- Assigned task
Set the entries below down again, please. Match them exactly.

- Entries provided
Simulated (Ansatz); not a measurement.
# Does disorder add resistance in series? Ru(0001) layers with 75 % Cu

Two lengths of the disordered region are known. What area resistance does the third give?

- Exercise answer
Simulated (Ansatz); not a measurement.
# Does disorder add resistance in series? Ru(0001) layers with 75 % Cu

Two lengths of the disordered region are known. What area resistance does the third give?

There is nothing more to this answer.